ASSIGNED TASK - The span to repeat in the listing below runs from the line containing "Alike in both" to the line containing "does VASP return?", inclusive. Repeat it exactly, and only it.

DATASET EXCERPTS -
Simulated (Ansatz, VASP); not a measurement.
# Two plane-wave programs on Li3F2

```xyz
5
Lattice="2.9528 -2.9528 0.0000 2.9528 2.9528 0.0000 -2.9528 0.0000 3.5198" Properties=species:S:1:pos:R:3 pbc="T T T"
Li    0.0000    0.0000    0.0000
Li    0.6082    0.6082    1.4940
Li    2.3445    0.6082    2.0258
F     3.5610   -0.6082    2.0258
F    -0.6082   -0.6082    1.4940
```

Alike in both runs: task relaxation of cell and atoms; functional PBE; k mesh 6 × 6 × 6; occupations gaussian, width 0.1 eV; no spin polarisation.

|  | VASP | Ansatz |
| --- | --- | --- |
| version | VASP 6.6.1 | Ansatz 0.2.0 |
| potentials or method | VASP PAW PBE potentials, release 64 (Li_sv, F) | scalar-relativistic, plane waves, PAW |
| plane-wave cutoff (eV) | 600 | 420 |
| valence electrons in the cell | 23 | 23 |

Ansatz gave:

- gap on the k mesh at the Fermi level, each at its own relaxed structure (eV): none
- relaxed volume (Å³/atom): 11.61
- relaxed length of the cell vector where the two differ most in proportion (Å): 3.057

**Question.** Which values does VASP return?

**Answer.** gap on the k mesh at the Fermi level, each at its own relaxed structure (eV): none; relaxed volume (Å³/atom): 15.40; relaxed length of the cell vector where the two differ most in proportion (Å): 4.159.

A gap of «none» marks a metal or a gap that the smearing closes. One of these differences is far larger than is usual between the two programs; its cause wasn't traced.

RESPONSE BOX -
Alike in both runs: task relaxation of cell and atoms; functional PBE; k mesh 6 × 6 × 6; occupations gaussian, width 0.1 eV; no spin polarisation.

|  | VASP | Ansatz |
| --- | --- | --- |
| version | VASP 6.6.1 | Ansatz 0.2.0 |
| potentials or method | VASP PAW PBE potentials, release 64 (Li_sv, F) | scalar-relativistic, plane waves, PAW |
| plane-wave cutoff (eV) | 600 | 420 |
| valence electrons in the cell | 23 | 23 |

Ansatz gave:

- gap on the k mesh at the Fermi level, each at its own relaxed structure (eV): none
- relaxed volume (Å³/atom): 11.61
- relaxed length of the cell vector where the two differ most in proportion (Å): 3.057

**Question.** Which values does VASP return?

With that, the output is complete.